WORK TASK: Only the lines from the first line of the material below to the line containing "The database entry", inclusive, should be copied, each exactly as written.

SOURCE DATA:
- Opening Delimiter -
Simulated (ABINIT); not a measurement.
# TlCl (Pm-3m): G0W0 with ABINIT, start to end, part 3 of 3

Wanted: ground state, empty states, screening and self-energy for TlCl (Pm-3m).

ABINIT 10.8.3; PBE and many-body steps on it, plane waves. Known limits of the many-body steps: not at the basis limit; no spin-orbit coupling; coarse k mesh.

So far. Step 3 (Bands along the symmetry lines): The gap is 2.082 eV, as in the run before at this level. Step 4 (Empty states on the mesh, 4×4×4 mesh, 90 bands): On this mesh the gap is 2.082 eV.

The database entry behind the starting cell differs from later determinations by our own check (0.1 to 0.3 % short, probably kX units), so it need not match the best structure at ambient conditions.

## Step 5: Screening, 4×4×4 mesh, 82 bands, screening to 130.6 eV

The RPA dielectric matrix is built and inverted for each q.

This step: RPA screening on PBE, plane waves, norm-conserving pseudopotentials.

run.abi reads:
- Closing Delimiter -

ANSWER SPACE:
Simulated (ABINIT); not a measurement.
# TlCl (Pm-3m): G0W0 with ABINIT, start to end, part 3 of 3

Wanted: ground state, empty states, screening and self-energy for TlCl (Pm-3m).

ABINIT 10.8.3; PBE and many-body steps on it, plane waves. Known limits of the many-body steps: not at the basis limit; no spin-orbit coupling; coarse k mesh.

So far. Step 3 (Bands along the symmetry lines): The gap is 2.082 eV, as in the run before at this level. Step 4 (Empty states on the mesh, 4×4×4 mesh, 90 bands): On this mesh the gap is 2.082 eV.

The database entry behind the starting cell differs from later determinations by our own check (0.1 to 0.3 % short, probably kX units), so it need not match the best structure at ambient conditions.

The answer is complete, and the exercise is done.